§ Source information
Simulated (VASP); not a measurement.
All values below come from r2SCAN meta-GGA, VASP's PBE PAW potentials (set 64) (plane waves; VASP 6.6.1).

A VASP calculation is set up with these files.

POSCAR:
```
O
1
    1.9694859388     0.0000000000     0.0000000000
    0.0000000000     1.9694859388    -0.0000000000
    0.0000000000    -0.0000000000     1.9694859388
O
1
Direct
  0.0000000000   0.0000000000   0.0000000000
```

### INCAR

§ Work item
Reproduce the records above in their entirety, unchanged.

§ Your response
Simulated (VASP); not a measurement.
All values below come from r2SCAN meta-GGA, VASP's PBE PAW potentials (set 64) (plane waves; VASP 6.6.1).

A VASP calculation is set up with these files.

POSCAR:
```
O
1
    1.9694859388     0.0000000000     0.0000000000
    0.0000000000     1.9694859388    -0.0000000000
    0.0000000000    -0.0000000000     1.9694859388
O
1
Direct
  0.0000000000   0.0000000000   0.0000000000
```

### INCAR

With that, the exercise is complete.